* [Entries supplied]

--------------------------------

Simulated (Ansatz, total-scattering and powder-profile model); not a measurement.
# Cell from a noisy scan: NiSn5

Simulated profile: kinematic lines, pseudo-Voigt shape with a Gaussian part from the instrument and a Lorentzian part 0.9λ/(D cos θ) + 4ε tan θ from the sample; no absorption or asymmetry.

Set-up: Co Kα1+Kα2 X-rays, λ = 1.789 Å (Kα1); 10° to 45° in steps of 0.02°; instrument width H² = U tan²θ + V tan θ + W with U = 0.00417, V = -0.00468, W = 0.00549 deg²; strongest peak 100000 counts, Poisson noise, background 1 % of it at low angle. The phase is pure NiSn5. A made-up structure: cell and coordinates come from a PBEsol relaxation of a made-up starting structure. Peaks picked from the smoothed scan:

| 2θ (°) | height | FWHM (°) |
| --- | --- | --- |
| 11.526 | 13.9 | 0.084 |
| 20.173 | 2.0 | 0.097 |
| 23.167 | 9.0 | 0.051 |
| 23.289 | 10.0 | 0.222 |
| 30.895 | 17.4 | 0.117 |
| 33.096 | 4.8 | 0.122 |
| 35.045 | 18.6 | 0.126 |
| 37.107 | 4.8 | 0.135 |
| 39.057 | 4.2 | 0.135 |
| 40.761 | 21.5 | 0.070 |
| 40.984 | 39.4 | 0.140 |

--------------------------------

* [Exercise] Each record must appear again, word for word.

* [Your solution]
Simulated (Ansatz, total-scattering and powder-profile model); not a measurement.
# Cell from a noisy scan: NiSn5

Simulated profile: kinematic lines, pseudo-Voigt shape with a Gaussian part from the instrument and a Lorentzian part 0.9λ/(D cos θ) + 4ε tan θ from the sample; no absorption or asymmetry.

Set-up: Co Kα1+Kα2 X-rays, λ = 1.789 Å (Kα1); 10° to 45° in steps of 0.02°; instrument width H² = U tan²θ + V tan θ + W with U = 0.00417, V = -0.00468, W = 0.00549 deg²; strongest peak 100000 counts, Poisson noise, background 1 % of it at low angle. The phase is pure NiSn5. A made-up structure: cell and coordinates come from a PBEsol relaxation of a made-up starting structure. Peaks picked from the smoothed scan:

| 2θ (°) | height | FWHM (°) |
| --- | --- | --- |
| 11.526 | 13.9 | 0.084 |
| 20.173 | 2.0 | 0.097 |
| 23.167 | 9.0 | 0.051 |
| 23.289 | 10.0 | 0.222 |
| 30.895 | 17.4 | 0.117 |
| 33.096 | 4.8 | 0.122 |
| 35.045 | 18.6 | 0.126 |
| 37.107 | 4.8 | 0.135 |
| 39.057 | 4.2 | 0.135 |
| 40.761 | 21.5 | 0.070 |
| 40.984 | 39.4 | 0.140 |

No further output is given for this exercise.